BRIEF>
All entries that follow are to be printed exactly as written.

GIVEN RECORDS>
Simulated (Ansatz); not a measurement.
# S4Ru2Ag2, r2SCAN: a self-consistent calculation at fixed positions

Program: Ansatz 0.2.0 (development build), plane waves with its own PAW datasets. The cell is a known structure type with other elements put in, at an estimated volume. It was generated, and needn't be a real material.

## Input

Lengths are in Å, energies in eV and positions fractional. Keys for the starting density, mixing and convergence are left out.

RESPONSE AREA>
Simulated (Ansatz); not a measurement.
# S4Ru2Ag2, r2SCAN: a self-consistent calculation at fixed positions

Program: Ansatz 0.2.0 (development build), plane waves with its own PAW datasets. The cell is a known structure type with other elements put in, at an estimated volume. It was generated, and needn't be a real material.

## Input

Lengths are in Å, energies in eV and positions fractional. Keys for the starting density, mixing and convergence are left out.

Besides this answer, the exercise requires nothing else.